WORK ORDER
Take the data below and extract the lines from the one with "Simulated microprobe data: single-scattering" to the one with "Solution. The composition", inclusive, exactly as written.

GIVEN RECORDS
☆ ☆ ☆ ☆ ☆
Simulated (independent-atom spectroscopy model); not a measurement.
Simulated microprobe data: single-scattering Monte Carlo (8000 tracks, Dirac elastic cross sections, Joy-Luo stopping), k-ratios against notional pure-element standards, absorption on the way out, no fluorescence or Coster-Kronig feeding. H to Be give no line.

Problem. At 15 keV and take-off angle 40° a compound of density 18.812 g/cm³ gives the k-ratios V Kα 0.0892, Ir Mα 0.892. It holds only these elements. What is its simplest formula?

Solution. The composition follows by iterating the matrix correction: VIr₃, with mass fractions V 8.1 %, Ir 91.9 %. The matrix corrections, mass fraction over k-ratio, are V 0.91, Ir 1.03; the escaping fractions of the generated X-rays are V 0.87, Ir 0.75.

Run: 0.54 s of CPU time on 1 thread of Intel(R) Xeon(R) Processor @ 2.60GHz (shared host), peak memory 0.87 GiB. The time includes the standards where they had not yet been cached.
☆ ☆ ☆ ☆ ☆

WORKED SOLUTION
Simulated microprobe data: single-scattering Monte Carlo (8000 tracks, Dirac elastic cross sections, Joy-Luo stopping), k-ratios against notional pure-element standards, absorption on the way out, no fluorescence or Coster-Kronig feeding. H to Be give no line.

Problem. At 15 keV and take-off angle 40° a compound of density 18.812 g/cm³ gives the k-ratios V Kα 0.0892, Ir Mα 0.892. It holds only these elements. What is its simplest formula?

Solution. The composition follows by iterating the matrix correction: VIr₃, with mass fractions V 8.1 %, Ir 91.9 %. The matrix corrections, mass fraction over k-ratio, are V 0.91, Ir 1.03; the escaping fractions of the generated X-rays are V 0.87, Ir 0.75.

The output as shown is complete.